● Action item
Could you reproduce the lines below from the one with "## Zr3MoSeS (an" through the one with "Levels at points"? Keep both ends and add nothing.

● Record set
== Segment start ==

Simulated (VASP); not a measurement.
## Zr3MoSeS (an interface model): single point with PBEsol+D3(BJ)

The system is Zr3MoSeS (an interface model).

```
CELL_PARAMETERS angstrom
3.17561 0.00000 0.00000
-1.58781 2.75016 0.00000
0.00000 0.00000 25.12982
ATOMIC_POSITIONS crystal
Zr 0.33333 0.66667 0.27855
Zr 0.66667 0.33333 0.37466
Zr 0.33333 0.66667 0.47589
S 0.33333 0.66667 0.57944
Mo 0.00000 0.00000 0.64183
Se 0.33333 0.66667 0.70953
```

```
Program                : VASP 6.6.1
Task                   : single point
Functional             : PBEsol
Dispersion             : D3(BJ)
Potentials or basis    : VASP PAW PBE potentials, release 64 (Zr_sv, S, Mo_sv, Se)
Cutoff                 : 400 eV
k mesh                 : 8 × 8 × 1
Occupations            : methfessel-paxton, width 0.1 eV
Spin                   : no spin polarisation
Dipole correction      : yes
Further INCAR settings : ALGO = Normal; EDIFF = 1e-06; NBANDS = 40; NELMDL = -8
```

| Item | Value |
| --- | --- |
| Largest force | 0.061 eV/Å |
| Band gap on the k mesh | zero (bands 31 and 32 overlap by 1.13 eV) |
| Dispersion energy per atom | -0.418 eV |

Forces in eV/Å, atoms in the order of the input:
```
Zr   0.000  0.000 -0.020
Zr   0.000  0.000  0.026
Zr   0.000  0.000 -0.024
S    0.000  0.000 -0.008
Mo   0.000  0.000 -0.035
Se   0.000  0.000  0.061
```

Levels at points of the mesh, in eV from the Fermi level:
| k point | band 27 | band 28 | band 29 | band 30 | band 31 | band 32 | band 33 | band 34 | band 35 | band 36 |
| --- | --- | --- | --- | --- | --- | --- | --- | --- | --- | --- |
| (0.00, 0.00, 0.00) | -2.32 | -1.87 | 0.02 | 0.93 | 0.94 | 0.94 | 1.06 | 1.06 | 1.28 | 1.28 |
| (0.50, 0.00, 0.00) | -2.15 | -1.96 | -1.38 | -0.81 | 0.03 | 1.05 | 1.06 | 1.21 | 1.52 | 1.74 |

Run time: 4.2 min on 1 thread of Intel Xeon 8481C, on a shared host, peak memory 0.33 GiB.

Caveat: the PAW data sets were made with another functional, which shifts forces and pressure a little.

== Segment end ==

● Exercise output
## Zr3MoSeS (an interface model): single point with PBEsol+D3(BJ)

The system is Zr3MoSeS (an interface model).

```
CELL_PARAMETERS angstrom
3.17561 0.00000 0.00000
-1.58781 2.75016 0.00000
0.00000 0.00000 25.12982
ATOMIC_POSITIONS crystal
Zr 0.33333 0.66667 0.27855
Zr 0.66667 0.33333 0.37466
Zr 0.33333 0.66667 0.47589
S 0.33333 0.66667 0.57944
Mo 0.00000 0.00000 0.64183
Se 0.33333 0.66667 0.70953
```

```
Program                : VASP 6.6.1
Task                   : single point
Functional             : PBEsol
Dispersion             : D3(BJ)
Potentials or basis    : VASP PAW PBE potentials, release 64 (Zr_sv, S, Mo_sv, Se)
Cutoff                 : 400 eV
k mesh                 : 8 × 8 × 1
Occupations            : methfessel-paxton, width 0.1 eV
Spin                   : no spin polarisation
Dipole correction      : yes
Further INCAR settings : ALGO = Normal; EDIFF = 1e-06; NBANDS = 40; NELMDL = -8
```

| Item | Value |
| --- | --- |
| Largest force | 0.061 eV/Å |
| Band gap on the k mesh | zero (bands 31 and 32 overlap by 1.13 eV) |
| Dispersion energy per atom | -0.418 eV |

Forces in eV/Å, atoms in the order of the input:
```
Zr   0.000  0.000 -0.020
Zr   0.000  0.000  0.026
Zr   0.000  0.000 -0.024
S    0.000  0.000 -0.008
Mo   0.000  0.000 -0.035
Se   0.000  0.000  0.061
```

Levels at points of the mesh, in eV from the Fermi level:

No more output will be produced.